**DATA FOR REVIEW**
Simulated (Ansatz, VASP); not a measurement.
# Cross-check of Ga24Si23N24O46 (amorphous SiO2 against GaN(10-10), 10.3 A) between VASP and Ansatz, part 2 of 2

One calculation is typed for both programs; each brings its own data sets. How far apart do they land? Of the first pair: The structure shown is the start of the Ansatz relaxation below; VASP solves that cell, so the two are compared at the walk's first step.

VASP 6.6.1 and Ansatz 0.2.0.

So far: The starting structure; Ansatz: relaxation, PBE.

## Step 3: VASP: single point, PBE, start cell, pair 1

**WORK ITEM**
Repeat the records above with every character intact.

**ANSWER SECTION**
Simulated (Ansatz, VASP); not a measurement.
# Cross-check of Ga24Si23N24O46 (amorphous SiO2 against GaN(10-10), 10.3 A) between VASP and Ansatz, part 2 of 2

One calculation is typed for both programs; each brings its own data sets. How far apart do they land? Of the first pair: The structure shown is the start of the Ansatz relaxation below; VASP solves that cell, so the two are compared at the walk's first step.

VASP 6.6.1 and Ansatz 0.2.0.

So far: The starting structure; Ansatz: relaxation, PBE.

## Step 3: VASP: single point, PBE, start cell, pair 1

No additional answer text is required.